[[ Records provided, beginning ]]

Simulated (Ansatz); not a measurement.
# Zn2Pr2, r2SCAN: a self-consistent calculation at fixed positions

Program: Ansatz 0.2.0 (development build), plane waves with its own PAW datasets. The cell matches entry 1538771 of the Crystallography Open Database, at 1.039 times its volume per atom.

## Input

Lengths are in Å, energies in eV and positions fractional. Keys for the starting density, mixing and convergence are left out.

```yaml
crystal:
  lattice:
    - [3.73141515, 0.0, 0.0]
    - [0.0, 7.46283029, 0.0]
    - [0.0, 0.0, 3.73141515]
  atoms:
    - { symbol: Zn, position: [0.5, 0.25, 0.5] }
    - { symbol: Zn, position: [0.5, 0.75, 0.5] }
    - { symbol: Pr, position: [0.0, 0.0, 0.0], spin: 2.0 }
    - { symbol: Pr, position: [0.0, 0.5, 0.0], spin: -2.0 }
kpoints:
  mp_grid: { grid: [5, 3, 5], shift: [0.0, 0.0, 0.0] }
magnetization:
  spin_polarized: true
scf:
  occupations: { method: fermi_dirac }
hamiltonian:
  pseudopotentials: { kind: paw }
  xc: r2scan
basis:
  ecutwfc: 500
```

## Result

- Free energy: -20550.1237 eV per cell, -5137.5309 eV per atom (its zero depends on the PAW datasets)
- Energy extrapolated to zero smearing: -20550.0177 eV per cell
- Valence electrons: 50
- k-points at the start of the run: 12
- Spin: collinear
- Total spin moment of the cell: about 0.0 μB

[[ Records provided, end ]]

**Task item**
Every entry must be retyped in full, exactly as given.

**Response box**
Simulated (Ansatz); not a measurement.
# Zn2Pr2, r2SCAN: a self-consistent calculation at fixed positions

Program: Ansatz 0.2.0 (development build), plane waves with its own PAW datasets. The cell matches entry 1538771 of the Crystallography Open Database, at 1.039 times its volume per atom.

## Input

Lengths are in Å, energies in eV and positions fractional. Keys for the starting density, mixing and convergence are left out.

```yaml
crystal:
  lattice:
    - [3.73141515, 0.0, 0.0]
    - [0.0, 7.46283029, 0.0]
    - [0.0, 0.0, 3.73141515]
  atoms:
    - { symbol: Zn, position: [0.5, 0.25, 0.5] }
    - { symbol: Zn, position: [0.5, 0.75, 0.5] }
    - { symbol: Pr, position: [0.0, 0.0, 0.0], spin: 2.0 }
    - { symbol: Pr, position: [0.0, 0.5, 0.0], spin: -2.0 }
kpoints:
  mp_grid: { grid: [5, 3, 5], shift: [0.0, 0.0, 0.0] }
magnetization:
  spin_polarized: true
scf:
  occupations: { method: fermi_dirac }
hamiltonian:
  pseudopotentials: { kind: paw }
  xc: r2scan
basis:
  ecutwfc: 500
```

## Result

- Free energy: -20550.1237 eV per cell, -5137.5309 eV per atom (its zero depends on the PAW datasets)
- Energy extrapolated to zero smearing: -20550.0177 eV per cell
- Valence electrons: 50
- k-points at the start of the run: 12
- Spin: collinear
- Total spin moment of the cell: about 0.0 μB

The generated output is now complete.